• [Work task]:
Of the lines in the data below, write out exactly those from the one holding "# States layer by layer in Y/Pd(111)" through the one holding "Within 1 eV", both included.

• [Listed entries]:
--- START ---

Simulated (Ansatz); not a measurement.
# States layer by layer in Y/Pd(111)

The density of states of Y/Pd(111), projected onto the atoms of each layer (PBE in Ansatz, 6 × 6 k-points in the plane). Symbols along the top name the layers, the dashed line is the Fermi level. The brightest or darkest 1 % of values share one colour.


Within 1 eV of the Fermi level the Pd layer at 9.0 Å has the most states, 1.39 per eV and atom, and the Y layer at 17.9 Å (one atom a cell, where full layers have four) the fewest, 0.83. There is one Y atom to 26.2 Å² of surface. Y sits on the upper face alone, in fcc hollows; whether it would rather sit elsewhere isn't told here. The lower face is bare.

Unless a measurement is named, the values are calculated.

--- END ---

• [Exercise answer]:
# States layer by layer in Y/Pd(111)

The density of states of Y/Pd(111), projected onto the atoms of each layer (PBE in Ansatz, 6 × 6 k-points in the plane). Symbols along the top name the layers, the dashed line is the Fermi level. The brightest or darkest 1 % of values share one colour.


Within 1 eV of the Fermi level the Pd layer at 9.0 Å has the most states, 1.39 per eV and atom, and the Y layer at 17.9 Å (one atom a cell, where full layers have four) the fewest, 0.83. There is one Y atom to 26.2 Å² of surface. Y sits on the upper face alone, in fcc hollows; whether it would rather sit elsewhere isn't told here. The lower face is bare.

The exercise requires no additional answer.